* Work request: After the line containing "release 64 (P) |", write nothing more; before it, reproduce every line of the material below exactly, starting with the first.

* Given information:
_ _ _ _

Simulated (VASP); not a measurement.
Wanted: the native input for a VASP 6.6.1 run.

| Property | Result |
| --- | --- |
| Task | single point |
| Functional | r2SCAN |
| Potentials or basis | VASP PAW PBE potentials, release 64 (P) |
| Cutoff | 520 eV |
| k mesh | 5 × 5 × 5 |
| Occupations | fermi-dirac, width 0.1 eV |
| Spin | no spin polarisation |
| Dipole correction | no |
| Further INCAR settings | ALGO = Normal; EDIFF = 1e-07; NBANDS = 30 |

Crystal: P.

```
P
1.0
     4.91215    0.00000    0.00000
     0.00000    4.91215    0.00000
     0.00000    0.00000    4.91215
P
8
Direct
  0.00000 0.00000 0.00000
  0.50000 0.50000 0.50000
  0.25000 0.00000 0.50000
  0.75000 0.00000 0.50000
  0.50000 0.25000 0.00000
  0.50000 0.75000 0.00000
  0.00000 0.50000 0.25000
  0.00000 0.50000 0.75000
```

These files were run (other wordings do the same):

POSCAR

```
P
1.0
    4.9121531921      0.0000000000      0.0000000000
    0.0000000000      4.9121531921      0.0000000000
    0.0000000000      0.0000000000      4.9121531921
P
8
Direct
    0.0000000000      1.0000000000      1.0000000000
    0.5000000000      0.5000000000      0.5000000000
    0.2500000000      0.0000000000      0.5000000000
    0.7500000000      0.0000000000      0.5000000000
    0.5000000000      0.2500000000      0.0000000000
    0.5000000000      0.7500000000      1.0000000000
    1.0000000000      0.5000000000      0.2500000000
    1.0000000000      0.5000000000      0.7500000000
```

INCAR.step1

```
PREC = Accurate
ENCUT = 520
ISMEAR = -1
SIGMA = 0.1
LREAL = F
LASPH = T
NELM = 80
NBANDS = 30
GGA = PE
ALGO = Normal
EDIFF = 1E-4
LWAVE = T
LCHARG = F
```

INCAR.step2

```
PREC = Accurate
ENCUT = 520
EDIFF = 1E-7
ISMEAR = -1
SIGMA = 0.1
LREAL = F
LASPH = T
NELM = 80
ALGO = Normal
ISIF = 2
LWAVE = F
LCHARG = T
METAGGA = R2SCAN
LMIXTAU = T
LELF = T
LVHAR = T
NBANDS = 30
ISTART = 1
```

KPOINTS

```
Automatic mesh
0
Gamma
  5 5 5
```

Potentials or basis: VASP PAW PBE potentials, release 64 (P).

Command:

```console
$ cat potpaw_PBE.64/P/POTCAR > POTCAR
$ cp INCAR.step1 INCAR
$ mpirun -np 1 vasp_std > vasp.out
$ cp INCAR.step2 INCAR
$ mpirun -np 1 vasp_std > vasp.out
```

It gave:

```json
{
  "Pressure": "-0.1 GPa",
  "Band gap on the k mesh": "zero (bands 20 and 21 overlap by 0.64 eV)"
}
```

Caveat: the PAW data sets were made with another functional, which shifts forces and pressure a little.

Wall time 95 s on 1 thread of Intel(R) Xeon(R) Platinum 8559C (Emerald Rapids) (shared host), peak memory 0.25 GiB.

_ _ _ _

* Exercise solution:
Simulated (VASP); not a measurement.
Wanted: the native input for a VASP 6.6.1 run.

| Property | Result |
| --- | --- |
| Task | single point |
| Functional | r2SCAN |
| Potentials or basis | VASP PAW PBE potentials, release 64 (P) |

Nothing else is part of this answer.